**Work request**:
Retype only the lines at the head of the records, first through the one with "## (9) Sums over the zone", exactly as written.

**Material provided**:
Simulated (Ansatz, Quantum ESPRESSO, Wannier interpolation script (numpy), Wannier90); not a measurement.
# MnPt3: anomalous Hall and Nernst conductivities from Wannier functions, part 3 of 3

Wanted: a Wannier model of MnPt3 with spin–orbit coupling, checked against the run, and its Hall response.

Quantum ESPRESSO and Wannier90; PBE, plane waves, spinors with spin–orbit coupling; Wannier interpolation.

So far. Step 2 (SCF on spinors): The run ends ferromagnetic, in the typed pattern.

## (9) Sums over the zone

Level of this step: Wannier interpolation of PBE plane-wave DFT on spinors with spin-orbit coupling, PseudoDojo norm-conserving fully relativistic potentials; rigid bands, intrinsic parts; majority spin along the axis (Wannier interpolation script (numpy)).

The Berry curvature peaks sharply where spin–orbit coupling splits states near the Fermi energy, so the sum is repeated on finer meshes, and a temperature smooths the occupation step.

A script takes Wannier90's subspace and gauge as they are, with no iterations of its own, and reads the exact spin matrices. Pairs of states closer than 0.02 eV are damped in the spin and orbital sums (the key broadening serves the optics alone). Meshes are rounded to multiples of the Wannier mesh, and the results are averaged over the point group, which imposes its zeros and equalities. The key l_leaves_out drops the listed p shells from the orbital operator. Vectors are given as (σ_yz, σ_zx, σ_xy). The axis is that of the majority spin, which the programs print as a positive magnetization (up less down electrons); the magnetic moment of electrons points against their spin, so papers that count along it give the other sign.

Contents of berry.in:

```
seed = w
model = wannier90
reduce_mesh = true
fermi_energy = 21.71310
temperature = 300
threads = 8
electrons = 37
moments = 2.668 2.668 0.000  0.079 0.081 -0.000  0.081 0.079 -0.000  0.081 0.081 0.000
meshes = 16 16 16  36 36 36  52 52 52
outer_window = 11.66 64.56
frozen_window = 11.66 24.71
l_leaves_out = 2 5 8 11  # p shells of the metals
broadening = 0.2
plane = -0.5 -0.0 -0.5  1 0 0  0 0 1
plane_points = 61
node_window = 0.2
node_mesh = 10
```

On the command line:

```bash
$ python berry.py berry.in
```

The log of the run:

**Written answer**:
Simulated (Ansatz, Quantum ESPRESSO, Wannier interpolation script (numpy), Wannier90); not a measurement.
# MnPt3: anomalous Hall and Nernst conductivities from Wannier functions, part 3 of 3

Wanted: a Wannier model of MnPt3 with spin–orbit coupling, checked against the run, and its Hall response.

Quantum ESPRESSO and Wannier90; PBE, plane waves, spinors with spin–orbit coupling; Wannier interpolation.

So far. Step 2 (SCF on spinors): The run ends ferromagnetic, in the typed pattern.

## (9) Sums over the zone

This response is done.